(Work order): Copy out the records that follow, leaving every character as it is.

-- Data listing follows --

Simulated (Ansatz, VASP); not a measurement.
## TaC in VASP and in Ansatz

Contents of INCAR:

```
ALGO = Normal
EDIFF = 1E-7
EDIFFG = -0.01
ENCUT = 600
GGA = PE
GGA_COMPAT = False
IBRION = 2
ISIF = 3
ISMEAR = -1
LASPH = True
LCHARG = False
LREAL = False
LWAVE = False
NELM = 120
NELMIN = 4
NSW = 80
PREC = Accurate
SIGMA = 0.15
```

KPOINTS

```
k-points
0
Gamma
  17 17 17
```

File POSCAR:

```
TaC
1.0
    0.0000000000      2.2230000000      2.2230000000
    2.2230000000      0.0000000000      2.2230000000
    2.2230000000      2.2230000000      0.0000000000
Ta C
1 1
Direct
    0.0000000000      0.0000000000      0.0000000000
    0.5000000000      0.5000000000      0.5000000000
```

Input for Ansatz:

-- Data listing concluded --

(Exercise response):
Simulated (Ansatz, VASP); not a measurement.
## TaC in VASP and in Ansatz

Contents of INCAR:

```
ALGO = Normal
EDIFF = 1E-7
EDIFFG = -0.01
ENCUT = 600
GGA = PE
GGA_COMPAT = False
IBRION = 2
ISIF = 3
ISMEAR = -1
LASPH = True
LCHARG = False
LREAL = False
LWAVE = False
NELM = 120
NELMIN = 4
NSW = 80
PREC = Accurate
SIGMA = 0.15
```

KPOINTS

```
k-points
0
Gamma
  17 17 17
```

File POSCAR:

```
TaC
1.0
    0.0000000000      2.2230000000      2.2230000000
    2.2230000000      0.0000000000      2.2230000000
    2.2230000000      2.2230000000      0.0000000000
Ta C
1 1
Direct
    0.0000000000      0.0000000000      0.0000000000
    0.5000000000      0.5000000000      0.5000000000
```

Input for Ansatz:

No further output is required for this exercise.